*Required action*. Whatever lines the data contains, output all of them unchanged.

[[ Source data, beginning ]]

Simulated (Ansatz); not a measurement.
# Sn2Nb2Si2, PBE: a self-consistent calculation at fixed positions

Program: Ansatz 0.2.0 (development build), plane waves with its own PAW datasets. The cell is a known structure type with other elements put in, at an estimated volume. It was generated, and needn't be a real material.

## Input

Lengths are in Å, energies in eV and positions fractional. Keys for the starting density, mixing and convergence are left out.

[[ Source data, end ]]

*Written answer*.
Simulated (Ansatz); not a measurement.
# Sn2Nb2Si2, PBE: a self-consistent calculation at fixed positions

Program: Ansatz 0.2.0 (development build), plane waves with its own PAW datasets. The cell is a known structure type with other elements put in, at an estimated volume. It was generated, and needn't be a real material.

## Input

Lengths are in Å, energies in eV and positions fractional. Keys for the starting density, mixing and convergence are left out.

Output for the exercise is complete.